▶ **Data**:
%%

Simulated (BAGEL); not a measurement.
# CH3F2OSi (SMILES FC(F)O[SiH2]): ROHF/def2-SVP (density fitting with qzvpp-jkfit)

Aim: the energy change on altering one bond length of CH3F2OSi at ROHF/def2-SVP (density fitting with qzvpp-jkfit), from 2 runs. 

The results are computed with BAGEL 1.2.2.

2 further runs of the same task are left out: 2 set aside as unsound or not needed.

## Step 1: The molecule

%%

▶ **Work item**:
Verbatim reproduction of the entries is required.

▶ **Solution**:
Simulated (BAGEL); not a measurement.
# CH3F2OSi (SMILES FC(F)O[SiH2]): ROHF/def2-SVP (density fitting with qzvpp-jkfit)

Aim: the energy change on altering one bond length of CH3F2OSi at ROHF/def2-SVP (density fitting with qzvpp-jkfit), from 2 runs. 

The results are computed with BAGEL 1.2.2.

2 further runs of the same task are left out: 2 set aside as unsound or not needed.

## Step 1: The molecule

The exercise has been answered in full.